*** Opening of Provided information ***

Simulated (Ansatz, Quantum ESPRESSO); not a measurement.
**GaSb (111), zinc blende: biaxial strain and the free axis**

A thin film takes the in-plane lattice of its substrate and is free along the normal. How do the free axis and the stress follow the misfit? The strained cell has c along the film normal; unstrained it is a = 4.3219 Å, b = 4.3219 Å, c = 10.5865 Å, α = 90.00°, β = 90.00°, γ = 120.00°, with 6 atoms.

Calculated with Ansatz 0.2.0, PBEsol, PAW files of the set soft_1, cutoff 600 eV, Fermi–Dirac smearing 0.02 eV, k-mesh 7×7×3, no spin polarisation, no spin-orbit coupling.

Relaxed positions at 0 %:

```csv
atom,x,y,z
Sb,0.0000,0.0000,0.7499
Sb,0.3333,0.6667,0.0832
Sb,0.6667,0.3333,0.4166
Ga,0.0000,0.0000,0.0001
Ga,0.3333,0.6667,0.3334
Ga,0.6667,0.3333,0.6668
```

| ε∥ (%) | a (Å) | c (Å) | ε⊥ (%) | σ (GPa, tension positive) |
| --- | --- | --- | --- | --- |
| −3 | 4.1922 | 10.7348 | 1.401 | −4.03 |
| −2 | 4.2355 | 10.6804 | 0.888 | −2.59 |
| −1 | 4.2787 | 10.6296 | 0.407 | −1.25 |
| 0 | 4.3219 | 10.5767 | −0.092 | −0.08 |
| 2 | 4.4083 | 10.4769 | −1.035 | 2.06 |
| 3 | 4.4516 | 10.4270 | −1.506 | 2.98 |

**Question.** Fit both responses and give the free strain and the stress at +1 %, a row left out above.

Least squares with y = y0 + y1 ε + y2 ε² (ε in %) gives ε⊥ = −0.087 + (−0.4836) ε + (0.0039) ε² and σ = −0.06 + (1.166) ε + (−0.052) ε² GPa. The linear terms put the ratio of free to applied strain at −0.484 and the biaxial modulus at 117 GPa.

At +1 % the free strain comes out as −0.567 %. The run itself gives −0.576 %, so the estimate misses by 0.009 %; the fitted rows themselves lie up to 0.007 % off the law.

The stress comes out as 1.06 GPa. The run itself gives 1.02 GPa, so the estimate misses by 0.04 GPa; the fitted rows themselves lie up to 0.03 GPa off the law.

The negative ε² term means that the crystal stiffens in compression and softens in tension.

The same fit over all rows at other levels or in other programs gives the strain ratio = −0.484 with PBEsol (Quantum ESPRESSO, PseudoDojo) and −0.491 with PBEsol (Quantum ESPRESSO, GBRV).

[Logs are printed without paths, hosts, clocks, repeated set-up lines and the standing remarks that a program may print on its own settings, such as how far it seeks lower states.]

*** Close of Provided information ***

--- Work request ---
Among the records above, repeat exactly the line with "Relaxed positions at", the line with "Least squares with", and every line in between, and only those.

--- Problem solution ---
Relaxed positions at 0 %:

```csv
atom,x,y,z
Sb,0.0000,0.0000,0.7499
Sb,0.3333,0.6667,0.0832
Sb,0.6667,0.3333,0.4166
Ga,0.0000,0.0000,0.0001
Ga,0.3333,0.6667,0.3334
Ga,0.6667,0.3333,0.6668
```

| ε∥ (%) | a (Å) | c (Å) | ε⊥ (%) | σ (GPa, tension positive) |
| --- | --- | --- | --- | --- |
| −3 | 4.1922 | 10.7348 | 1.401 | −4.03 |
| −2 | 4.2355 | 10.6804 | 0.888 | −2.59 |
| −1 | 4.2787 | 10.6296 | 0.407 | −1.25 |
| 0 | 4.3219 | 10.5767 | −0.092 | −0.08 |
| 2 | 4.4083 | 10.4769 | −1.035 | 2.06 |
| 3 | 4.4516 | 10.4270 | −1.506 | 2.98 |

**Question.** Fit both responses and give the free strain and the stress at +1 %, a row left out above.

Least squares with y = y0 + y1 ε + y2 ε² (ε in %) gives ε⊥ = −0.087 + (−0.4836) ε + (0.0039) ε² and σ = −0.06 + (1.166) ε + (−0.052) ε² GPa. The linear terms put the ratio of free to applied strain at −0.484 and the biaxial modulus at 117 GPa.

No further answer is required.